BEGIN PROVIDED MATERIAL

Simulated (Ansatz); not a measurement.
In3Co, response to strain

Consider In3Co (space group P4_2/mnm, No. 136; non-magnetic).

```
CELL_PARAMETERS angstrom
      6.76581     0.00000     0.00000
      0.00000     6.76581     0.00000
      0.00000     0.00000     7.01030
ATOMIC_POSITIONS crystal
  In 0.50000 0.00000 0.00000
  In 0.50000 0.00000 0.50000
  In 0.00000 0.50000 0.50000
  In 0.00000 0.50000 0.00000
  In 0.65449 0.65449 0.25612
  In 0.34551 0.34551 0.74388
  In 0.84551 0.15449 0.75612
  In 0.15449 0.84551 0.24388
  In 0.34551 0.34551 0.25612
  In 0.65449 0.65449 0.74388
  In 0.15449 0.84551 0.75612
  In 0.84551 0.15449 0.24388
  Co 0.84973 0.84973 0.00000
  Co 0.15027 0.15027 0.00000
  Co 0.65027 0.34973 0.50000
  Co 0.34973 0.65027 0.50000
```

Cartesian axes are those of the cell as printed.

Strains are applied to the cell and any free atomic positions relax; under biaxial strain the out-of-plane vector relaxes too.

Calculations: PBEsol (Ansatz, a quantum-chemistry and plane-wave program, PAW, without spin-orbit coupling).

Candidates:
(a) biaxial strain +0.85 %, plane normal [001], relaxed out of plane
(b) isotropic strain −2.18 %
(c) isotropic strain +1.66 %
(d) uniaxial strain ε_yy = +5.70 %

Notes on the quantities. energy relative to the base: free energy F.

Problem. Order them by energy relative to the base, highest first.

END PROVIDED MATERIAL

**REQUIREMENT**: Reply with the complete records, restated exactly.

**ANSWER SECTION**:
Simulated (Ansatz); not a measurement.
In3Co, response to strain

Consider In3Co (space group P4_2/mnm, No. 136; non-magnetic).

```
CELL_PARAMETERS angstrom
      6.76581     0.00000     0.00000
      0.00000     6.76581     0.00000
      0.00000     0.00000     7.01030
ATOMIC_POSITIONS crystal
  In 0.50000 0.00000 0.00000
  In 0.50000 0.00000 0.50000
  In 0.00000 0.50000 0.50000
  In 0.00000 0.50000 0.00000
  In 0.65449 0.65449 0.25612
  In 0.34551 0.34551 0.74388
  In 0.84551 0.15449 0.75612
  In 0.15449 0.84551 0.24388
  In 0.34551 0.34551 0.25612
  In 0.65449 0.65449 0.74388
  In 0.15449 0.84551 0.75612
  In 0.84551 0.15449 0.24388
  Co 0.84973 0.84973 0.00000
  Co 0.15027 0.15027 0.00000
  Co 0.65027 0.34973 0.50000
  Co 0.34973 0.65027 0.50000
```

Cartesian axes are those of the cell as printed.

Strains are applied to the cell and any free atomic positions relax; under biaxial strain the out-of-plane vector relaxes too.

Calculations: PBEsol (Ansatz, a quantum-chemistry and plane-wave program, PAW, without spin-orbit coupling).

Candidates:
(a) biaxial strain +0.85 %, plane normal [001], relaxed out of plane
(b) isotropic strain −2.18 %
(c) isotropic strain +1.66 %
(d) uniaxial strain ε_yy = +5.70 %

Notes on the quantities. energy relative to the base: free energy F.

Problem. Order them by energy relative to the base, highest first.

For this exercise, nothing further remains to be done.